Excerpted records: Begin

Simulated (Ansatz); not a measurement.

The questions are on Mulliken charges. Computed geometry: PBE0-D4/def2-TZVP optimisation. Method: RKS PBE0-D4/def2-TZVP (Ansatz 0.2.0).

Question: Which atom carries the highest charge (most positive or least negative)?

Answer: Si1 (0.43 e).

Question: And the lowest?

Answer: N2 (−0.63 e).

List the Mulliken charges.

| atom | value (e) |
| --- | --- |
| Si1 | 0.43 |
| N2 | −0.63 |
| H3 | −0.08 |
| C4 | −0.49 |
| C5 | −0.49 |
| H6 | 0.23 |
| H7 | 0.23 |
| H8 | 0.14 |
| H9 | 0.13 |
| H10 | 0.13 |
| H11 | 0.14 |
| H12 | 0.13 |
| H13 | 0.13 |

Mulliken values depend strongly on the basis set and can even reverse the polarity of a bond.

Excerpted records: End

(Task item): Reproduce only this range: the first line of the data above through the line with "Question: Which atom", both included, exactly as written.

(Answer space):
Simulated (Ansatz); not a measurement.

The questions are on Mulliken charges. Computed geometry: PBE0-D4/def2-TZVP optimisation. Method: RKS PBE0-D4/def2-TZVP (Ansatz 0.2.0).

Question: Which atom carries the highest charge (most positive or least negative)?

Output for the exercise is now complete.